EXERCISE: Please return, with no alterations, the lines below from the very first through the one that contains "The input of".

■ ■ ■ ■ ■ ■ ■
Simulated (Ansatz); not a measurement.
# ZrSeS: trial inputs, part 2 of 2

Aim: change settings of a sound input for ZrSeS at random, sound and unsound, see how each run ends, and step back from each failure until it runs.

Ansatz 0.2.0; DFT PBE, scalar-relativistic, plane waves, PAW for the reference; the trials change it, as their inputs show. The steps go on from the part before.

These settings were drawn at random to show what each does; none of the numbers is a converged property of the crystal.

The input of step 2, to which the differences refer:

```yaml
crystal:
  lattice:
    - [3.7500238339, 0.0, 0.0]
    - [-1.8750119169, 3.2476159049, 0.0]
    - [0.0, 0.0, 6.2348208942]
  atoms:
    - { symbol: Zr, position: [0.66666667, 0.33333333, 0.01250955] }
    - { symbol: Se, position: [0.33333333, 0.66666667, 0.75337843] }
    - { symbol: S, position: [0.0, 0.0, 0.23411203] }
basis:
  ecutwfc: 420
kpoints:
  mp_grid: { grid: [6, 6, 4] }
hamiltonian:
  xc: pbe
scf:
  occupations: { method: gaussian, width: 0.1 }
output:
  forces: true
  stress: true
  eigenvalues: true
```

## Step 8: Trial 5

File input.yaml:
■ ■ ■ ■ ■ ■ ■

RESULT:
Simulated (Ansatz); not a measurement.
# ZrSeS: trial inputs, part 2 of 2

Aim: change settings of a sound input for ZrSeS at random, sound and unsound, see how each run ends, and step back from each failure until it runs.

Ansatz 0.2.0; DFT PBE, scalar-relativistic, plane waves, PAW for the reference; the trials change it, as their inputs show. The steps go on from the part before.

These settings were drawn at random to show what each does; none of the numbers is a converged property of the crystal.

The input of step 2, to which the differences refer:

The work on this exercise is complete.